Exercise data -
::::
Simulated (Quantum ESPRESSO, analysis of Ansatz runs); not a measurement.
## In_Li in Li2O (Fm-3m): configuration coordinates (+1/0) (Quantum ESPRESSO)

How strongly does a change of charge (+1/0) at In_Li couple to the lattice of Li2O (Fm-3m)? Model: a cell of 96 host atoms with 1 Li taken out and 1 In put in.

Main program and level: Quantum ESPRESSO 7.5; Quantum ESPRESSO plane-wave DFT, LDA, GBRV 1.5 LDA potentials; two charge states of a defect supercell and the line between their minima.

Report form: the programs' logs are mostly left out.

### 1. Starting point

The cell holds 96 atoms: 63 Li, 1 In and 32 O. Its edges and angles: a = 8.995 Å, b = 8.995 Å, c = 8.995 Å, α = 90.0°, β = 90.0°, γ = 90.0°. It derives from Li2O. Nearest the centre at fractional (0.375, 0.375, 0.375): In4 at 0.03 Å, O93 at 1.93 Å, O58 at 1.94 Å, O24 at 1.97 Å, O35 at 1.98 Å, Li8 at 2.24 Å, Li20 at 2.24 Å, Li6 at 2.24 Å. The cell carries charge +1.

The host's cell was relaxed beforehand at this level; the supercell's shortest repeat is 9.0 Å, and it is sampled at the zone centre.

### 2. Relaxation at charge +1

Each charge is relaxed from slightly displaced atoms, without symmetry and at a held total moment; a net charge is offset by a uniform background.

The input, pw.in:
::::

Required action -
Among the records above, only the lines between the line holding "How strongly does" and the line holding "The cell holds", inclusive, are to be output, exactly as written.

Reply -
How strongly does a change of charge (+1/0) at In_Li couple to the lattice of Li2O (Fm-3m)? Model: a cell of 96 host atoms with 1 Li taken out and 1 In put in.

Main program and level: Quantum ESPRESSO 7.5; Quantum ESPRESSO plane-wave DFT, LDA, GBRV 1.5 LDA potentials; two charge states of a defect supercell and the line between their minima.

Report form: the programs' logs are mostly left out.

### 1. Starting point

The cell holds 96 atoms: 63 Li, 1 In and 32 O. Its edges and angles: a = 8.995 Å, b = 8.995 Å, c = 8.995 Å, α = 90.0°, β = 90.0°, γ = 90.0°. It derives from Li2O. Nearest the centre at fractional (0.375, 0.375, 0.375): In4 at 0.03 Å, O93 at 1.93 Å, O58 at 1.94 Å, O24 at 1.97 Å, O35 at 1.98 Å, Li8 at 2.24 Å, Li20 at 2.24 Å, Li6 at 2.24 Å. The cell carries charge +1.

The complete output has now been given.